REQUIRED ACTION: Could you reproduce every entry that follows, exactly as shown?

DATA FOR REVIEW:
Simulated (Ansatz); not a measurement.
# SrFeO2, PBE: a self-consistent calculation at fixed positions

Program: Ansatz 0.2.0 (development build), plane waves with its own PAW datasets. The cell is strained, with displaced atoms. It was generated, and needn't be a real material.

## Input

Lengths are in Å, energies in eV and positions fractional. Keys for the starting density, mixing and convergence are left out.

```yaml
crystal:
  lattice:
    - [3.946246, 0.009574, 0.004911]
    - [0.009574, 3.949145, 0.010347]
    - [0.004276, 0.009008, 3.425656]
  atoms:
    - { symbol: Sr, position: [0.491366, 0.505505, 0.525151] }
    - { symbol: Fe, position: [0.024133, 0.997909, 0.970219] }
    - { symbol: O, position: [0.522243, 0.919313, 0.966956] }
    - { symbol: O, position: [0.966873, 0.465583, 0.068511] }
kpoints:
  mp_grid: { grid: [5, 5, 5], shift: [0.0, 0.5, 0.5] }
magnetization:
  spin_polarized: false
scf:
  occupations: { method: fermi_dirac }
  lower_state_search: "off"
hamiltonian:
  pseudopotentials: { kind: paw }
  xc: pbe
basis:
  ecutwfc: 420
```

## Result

EXERCISE RESPONSE:
Simulated (Ansatz); not a measurement.
# SrFeO2, PBE: a self-consistent calculation at fixed positions

Program: Ansatz 0.2.0 (development build), plane waves with its own PAW datasets. The cell is strained, with displaced atoms. It was generated, and needn't be a real material.

## Input

Lengths are in Å, energies in eV and positions fractional. Keys for the starting density, mixing and convergence are left out.

```yaml
crystal:
  lattice:
    - [3.946246, 0.009574, 0.004911]
    - [0.009574, 3.949145, 0.010347]
    - [0.004276, 0.009008, 3.425656]
  atoms:
    - { symbol: Sr, position: [0.491366, 0.505505, 0.525151] }
    - { symbol: Fe, position: [0.024133, 0.997909, 0.970219] }
    - { symbol: O, position: [0.522243, 0.919313, 0.966956] }
    - { symbol: O, position: [0.966873, 0.465583, 0.068511] }
kpoints:
  mp_grid: { grid: [5, 5, 5], shift: [0.0, 0.5, 0.5] }
magnetization:
  spin_polarized: false
scf:
  occupations: { method: fermi_dirac }
  lower_state_search: "off"
hamiltonian:
  pseudopotentials: { kind: paw }
  xc: pbe
basis:
  ecutwfc: 420
```

## Result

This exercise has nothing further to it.